Work instruction:
Using the material below, return exactly the lines between the one holding "C. Ca₃PN (anti-perovskite)" and the one holding "All were relaxed", inclusive, and no others.

----- Provided data -----

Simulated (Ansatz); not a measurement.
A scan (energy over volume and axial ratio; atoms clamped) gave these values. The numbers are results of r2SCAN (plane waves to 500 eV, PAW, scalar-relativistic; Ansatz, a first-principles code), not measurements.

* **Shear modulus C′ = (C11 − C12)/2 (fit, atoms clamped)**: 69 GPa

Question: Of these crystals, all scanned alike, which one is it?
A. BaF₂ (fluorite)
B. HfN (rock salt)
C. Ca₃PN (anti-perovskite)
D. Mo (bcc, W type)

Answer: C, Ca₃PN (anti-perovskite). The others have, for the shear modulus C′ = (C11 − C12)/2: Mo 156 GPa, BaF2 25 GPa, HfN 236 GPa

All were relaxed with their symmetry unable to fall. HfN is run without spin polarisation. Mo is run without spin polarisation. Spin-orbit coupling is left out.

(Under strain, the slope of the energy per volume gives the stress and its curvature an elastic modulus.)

-----

Exercise solution:
C. Ca₃PN (anti-perovskite)
D. Mo (bcc, W type)

Answer: C, Ca₃PN (anti-perovskite). The others have, for the shear modulus C′ = (C11 − C12)/2: Mo 156 GPa, BaF2 25 GPa, HfN 236 GPa

All were relaxed with their symmetry unable to fall. HfN is run without spin polarisation. Mo is run without spin polarisation. Spin-orbit coupling is left out.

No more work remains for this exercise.